--- START ---

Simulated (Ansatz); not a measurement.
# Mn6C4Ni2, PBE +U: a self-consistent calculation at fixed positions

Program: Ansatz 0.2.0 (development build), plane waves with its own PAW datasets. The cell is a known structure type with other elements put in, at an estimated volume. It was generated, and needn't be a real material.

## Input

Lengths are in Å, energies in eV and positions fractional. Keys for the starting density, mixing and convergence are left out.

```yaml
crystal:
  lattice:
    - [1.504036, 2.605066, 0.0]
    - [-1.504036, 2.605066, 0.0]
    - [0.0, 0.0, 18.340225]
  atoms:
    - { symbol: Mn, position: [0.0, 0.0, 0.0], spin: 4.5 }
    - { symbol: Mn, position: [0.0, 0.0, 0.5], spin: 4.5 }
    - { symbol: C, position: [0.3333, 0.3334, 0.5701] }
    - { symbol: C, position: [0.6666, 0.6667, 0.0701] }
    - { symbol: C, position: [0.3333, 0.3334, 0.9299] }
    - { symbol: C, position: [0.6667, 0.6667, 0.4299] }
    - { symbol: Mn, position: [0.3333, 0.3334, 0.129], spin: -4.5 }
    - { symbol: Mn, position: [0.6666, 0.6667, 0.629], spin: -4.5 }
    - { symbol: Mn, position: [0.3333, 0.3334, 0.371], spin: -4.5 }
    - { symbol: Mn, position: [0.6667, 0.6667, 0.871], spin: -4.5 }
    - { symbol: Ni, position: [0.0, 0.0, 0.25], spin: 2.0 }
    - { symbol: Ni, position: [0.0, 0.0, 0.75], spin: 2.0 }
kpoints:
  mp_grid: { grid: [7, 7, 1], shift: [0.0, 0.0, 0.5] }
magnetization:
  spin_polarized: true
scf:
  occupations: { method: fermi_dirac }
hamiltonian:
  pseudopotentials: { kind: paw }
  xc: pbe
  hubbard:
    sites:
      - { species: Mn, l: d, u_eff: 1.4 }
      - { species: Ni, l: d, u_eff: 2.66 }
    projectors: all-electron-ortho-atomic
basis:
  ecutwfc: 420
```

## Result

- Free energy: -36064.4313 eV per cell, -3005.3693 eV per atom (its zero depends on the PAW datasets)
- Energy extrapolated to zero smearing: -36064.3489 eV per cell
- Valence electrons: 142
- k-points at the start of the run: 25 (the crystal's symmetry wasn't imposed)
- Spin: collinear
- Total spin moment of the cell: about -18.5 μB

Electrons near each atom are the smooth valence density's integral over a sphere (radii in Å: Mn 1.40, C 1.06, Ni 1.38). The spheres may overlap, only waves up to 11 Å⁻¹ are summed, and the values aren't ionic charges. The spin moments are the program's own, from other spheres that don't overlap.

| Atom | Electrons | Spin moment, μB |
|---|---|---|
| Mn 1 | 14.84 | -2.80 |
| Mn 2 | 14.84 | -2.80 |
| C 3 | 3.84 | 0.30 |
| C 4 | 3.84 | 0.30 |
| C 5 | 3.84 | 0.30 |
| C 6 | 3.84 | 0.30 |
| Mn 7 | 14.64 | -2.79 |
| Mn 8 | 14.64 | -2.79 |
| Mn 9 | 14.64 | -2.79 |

--- END ---

Work item -> Taking the records above, retype every line from the one with "5 | 3.84 | 0.30 |" down to the one with "8 | 14.64 | -2.79 |", exactly and with nothing else.

Task answer ->
| C 5 | 3.84 | 0.30 |
| C 6 | 3.84 | 0.30 |
| Mn 7 | 14.64 | -2.79 |
| Mn 8 | 14.64 | -2.79 |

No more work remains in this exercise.